Work request: Every record below, from first to last: print it exactly as shown.

Data:
»»

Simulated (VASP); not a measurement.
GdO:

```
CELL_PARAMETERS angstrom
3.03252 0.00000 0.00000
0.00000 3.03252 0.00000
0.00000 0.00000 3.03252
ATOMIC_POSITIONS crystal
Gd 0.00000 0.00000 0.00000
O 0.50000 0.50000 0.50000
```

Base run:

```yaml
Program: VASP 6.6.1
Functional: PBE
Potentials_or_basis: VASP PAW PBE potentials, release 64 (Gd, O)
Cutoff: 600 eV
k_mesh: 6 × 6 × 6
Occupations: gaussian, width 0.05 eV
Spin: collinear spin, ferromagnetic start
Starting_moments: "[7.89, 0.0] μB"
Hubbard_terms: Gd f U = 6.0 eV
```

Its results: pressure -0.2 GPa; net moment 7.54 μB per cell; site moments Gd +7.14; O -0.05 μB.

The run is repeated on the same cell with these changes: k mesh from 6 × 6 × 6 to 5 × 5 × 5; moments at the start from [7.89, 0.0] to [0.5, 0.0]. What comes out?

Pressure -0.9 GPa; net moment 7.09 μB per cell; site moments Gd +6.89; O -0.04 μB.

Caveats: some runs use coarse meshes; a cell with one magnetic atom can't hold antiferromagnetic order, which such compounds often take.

««

Result:
Simulated (VASP); not a measurement.
GdO:

```
CELL_PARAMETERS angstrom
3.03252 0.00000 0.00000
0.00000 3.03252 0.00000
0.00000 0.00000 3.03252
ATOMIC_POSITIONS crystal
Gd 0.00000 0.00000 0.00000
O 0.50000 0.50000 0.50000
```

Base run:

```yaml
Program: VASP 6.6.1
Functional: PBE
Potentials_or_basis: VASP PAW PBE potentials, release 64 (Gd, O)
Cutoff: 600 eV
k_mesh: 6 × 6 × 6
Occupations: gaussian, width 0.05 eV
Spin: collinear spin, ferromagnetic start
Starting_moments: "[7.89, 0.0] μB"
Hubbard_terms: Gd f U = 6.0 eV
```

Its results: pressure -0.2 GPa; net moment 7.54 μB per cell; site moments Gd +7.14; O -0.05 μB.

The run is repeated on the same cell with these changes: k mesh from 6 × 6 × 6 to 5 × 5 × 5; moments at the start from [7.89, 0.0] to [0.5, 0.0]. What comes out?

Pressure -0.9 GPa; net moment 7.09 μB per cell; site moments Gd +6.89; O -0.04 μB.

Caveats: some runs use coarse meshes; a cell with one magnetic atom can't hold antiferromagnetic order, which such compounds often take.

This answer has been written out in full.